◆ **Study material**:
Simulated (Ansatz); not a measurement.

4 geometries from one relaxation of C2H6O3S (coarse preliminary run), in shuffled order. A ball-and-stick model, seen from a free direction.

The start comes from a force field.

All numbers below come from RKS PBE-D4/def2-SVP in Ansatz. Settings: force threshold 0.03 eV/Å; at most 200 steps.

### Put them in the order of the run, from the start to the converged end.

◆ **Work item**:
Each record above is to be reproduced word for word.

◆ **Task response**:
Simulated (Ansatz); not a measurement.

4 geometries from one relaxation of C2H6O3S (coarse preliminary run), in shuffled order. A ball-and-stick model, seen from a free direction.

The start comes from a force field.

All numbers below come from RKS PBE-D4/def2-SVP in Ansatz. Settings: force threshold 0.03 eV/Å; at most 200 steps.

### Put them in the order of the run, from the start to the converged end.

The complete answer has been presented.